WORK REQUEST: Instruction for the data below: set down exactly the lines from the line with "radius (Å) |" to the line with "Limits: a known", inclusive, and no others.

SOURCE MATERIAL:
'''

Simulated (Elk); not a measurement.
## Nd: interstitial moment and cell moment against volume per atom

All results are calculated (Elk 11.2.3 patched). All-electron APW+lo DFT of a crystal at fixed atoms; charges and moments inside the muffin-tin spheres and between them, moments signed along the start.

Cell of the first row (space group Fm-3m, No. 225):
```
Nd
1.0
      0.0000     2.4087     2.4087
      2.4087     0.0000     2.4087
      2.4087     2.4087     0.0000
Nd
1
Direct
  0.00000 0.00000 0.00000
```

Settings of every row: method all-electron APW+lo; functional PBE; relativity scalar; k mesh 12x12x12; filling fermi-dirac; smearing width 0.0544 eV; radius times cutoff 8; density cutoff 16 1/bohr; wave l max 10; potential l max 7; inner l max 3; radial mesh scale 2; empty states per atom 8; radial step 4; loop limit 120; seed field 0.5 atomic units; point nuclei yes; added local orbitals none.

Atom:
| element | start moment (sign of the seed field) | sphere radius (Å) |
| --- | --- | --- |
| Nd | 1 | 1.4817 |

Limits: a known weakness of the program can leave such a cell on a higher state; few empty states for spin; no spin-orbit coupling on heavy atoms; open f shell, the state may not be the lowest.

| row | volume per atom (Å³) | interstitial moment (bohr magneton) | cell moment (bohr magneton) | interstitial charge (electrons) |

'''

EXERCISE ANSWER:
| element | start moment (sign of the seed field) | sphere radius (Å) |
| --- | --- | --- |
| Nd | 1 | 1.4817 |

Limits: a known weakness of the program can leave such a cell on a higher state; few empty states for spin; no spin-orbit coupling on heavy atoms; open f shell, the state may not be the lowest.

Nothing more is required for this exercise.